> **REQUIREMENT**
Copy nothing from the entries below except the lines from the one containing "Level of this" through the one containing "The same cell, functional, mesh", and copy those exactly.

> **PROVIDED DATA**
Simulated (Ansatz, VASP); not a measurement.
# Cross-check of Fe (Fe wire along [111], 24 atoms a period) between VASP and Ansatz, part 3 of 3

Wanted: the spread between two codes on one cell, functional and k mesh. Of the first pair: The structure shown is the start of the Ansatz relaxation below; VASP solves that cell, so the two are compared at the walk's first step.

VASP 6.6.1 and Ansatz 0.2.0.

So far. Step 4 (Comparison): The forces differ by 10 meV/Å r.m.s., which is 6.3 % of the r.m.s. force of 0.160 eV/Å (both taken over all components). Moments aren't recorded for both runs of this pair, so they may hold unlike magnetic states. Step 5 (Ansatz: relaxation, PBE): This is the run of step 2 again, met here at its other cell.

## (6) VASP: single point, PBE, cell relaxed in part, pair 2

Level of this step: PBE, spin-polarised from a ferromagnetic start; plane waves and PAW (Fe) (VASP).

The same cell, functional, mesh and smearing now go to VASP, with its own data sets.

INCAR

> **EXERCISE ANSWER**
Level of this step: PBE, spin-polarised from a ferromagnetic start; plane waves and PAW (Fe) (VASP).

The same cell, functional, mesh and smearing now go to VASP, with its own data sets.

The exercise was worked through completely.